★ ★ ★ ★ ★

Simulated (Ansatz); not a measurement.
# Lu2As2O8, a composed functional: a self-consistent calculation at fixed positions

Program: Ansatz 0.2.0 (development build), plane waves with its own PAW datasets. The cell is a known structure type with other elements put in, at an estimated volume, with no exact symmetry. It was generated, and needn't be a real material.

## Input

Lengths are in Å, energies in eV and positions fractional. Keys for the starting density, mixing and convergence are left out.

★ ★ ★ ★ ★

> _Brief_
Restate the data above word for word, please.

> _Worked solution_
Simulated (Ansatz); not a measurement.
# Lu2As2O8, a composed functional: a self-consistent calculation at fixed positions

Program: Ansatz 0.2.0 (development build), plane waves with its own PAW datasets. The cell is a known structure type with other elements put in, at an estimated volume, with no exact symmetry. It was generated, and needn't be a real material.

## Input

Lengths are in Å, energies in eV and positions fractional. Keys for the starting density, mixing and convergence are left out.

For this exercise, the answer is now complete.